Required action:
Write out the stretch of lines below that begins at the line with "## Reactions in the system Cl-H-N-Ti" and ends at the line with "Standard-state values (1", including both, exactly as given and nothing more.

Material supplied:
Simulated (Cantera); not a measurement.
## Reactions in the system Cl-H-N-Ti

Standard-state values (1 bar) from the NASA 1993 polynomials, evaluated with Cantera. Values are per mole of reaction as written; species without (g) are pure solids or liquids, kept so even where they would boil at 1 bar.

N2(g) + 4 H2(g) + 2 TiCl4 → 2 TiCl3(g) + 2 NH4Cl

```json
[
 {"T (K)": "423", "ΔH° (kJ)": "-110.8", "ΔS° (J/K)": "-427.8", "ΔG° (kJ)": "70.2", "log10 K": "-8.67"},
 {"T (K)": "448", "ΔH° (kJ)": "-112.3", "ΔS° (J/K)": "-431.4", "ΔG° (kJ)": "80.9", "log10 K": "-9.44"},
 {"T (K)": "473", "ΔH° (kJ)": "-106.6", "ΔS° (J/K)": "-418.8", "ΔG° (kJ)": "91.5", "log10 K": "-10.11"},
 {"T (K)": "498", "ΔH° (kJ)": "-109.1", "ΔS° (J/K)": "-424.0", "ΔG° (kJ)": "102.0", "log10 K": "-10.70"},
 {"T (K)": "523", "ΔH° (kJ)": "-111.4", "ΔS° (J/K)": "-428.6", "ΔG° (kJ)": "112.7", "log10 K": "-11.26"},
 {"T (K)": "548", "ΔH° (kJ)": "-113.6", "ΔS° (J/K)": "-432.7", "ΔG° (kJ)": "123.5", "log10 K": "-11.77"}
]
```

Problem solution:
## Reactions in the system Cl-H-N-Ti

Standard-state values (1 bar) from the NASA 1993 polynomials, evaluated with Cantera. Values are per mole of reaction as written; species without (g) are pure solids or liquids, kept so even where they would boil at 1 bar.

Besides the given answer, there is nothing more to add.